DATASET EXCERPTS -
---+---

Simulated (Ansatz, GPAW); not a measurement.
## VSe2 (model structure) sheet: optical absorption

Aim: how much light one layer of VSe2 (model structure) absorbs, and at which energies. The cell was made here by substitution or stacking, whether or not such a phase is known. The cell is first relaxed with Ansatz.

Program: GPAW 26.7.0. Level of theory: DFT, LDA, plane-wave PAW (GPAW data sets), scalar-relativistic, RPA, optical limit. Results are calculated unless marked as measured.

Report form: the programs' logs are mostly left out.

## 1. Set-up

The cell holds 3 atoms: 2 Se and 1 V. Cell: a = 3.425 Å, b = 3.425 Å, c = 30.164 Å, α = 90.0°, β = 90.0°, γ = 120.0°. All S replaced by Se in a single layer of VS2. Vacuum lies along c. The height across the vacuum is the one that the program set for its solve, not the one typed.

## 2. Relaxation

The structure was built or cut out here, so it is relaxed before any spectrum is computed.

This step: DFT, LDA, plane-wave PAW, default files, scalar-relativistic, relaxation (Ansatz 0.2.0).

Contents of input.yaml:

---+---

REQUIRED ACTION - As listed above, the lines from the line with "Report form: the" to the line with "## 2. Relaxation" are to be echoed exactly, with both ends included and nothing added.

PROBLEM SOLUTION -
Report form: the programs' logs are mostly left out.

## 1. Set-up

The cell holds 3 atoms: 2 Se and 1 V. Cell: a = 3.425 Å, b = 3.425 Å, c = 30.164 Å, α = 90.0°, β = 90.0°, γ = 120.0°. All S replaced by Se in a single layer of VS2. Vacuum lies along c. The height across the vacuum is the one that the program set for its solve, not the one typed.

## 2. Relaxation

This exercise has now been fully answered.